Each line must appear in the answer exactly as it does in the data.

*** Opening of Provided records ***

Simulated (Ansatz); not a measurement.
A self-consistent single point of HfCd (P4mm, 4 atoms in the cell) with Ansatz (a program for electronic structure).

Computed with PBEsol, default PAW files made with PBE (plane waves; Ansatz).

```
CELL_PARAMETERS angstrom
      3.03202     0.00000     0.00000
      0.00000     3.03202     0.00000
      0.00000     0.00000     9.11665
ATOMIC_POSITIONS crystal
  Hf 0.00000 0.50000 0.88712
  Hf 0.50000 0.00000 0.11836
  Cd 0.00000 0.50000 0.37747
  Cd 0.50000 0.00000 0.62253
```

*** Close of Provided records ***

→ **Exercise result**
Simulated (Ansatz); not a measurement.
A self-consistent single point of HfCd (P4mm, 4 atoms in the cell) with Ansatz (a program for electronic structure).

Computed with PBEsol, default PAW files made with PBE (plane waves; Ansatz).

```
CELL_PARAMETERS angstrom
      3.03202     0.00000     0.00000
      0.00000     3.03202     0.00000
      0.00000     0.00000     9.11665
ATOMIC_POSITIONS crystal
  Hf 0.00000 0.50000 0.88712
  Hf 0.50000 0.00000 0.11836
  Cd 0.00000 0.50000 0.37747
  Cd 0.50000 0.00000 0.62253
```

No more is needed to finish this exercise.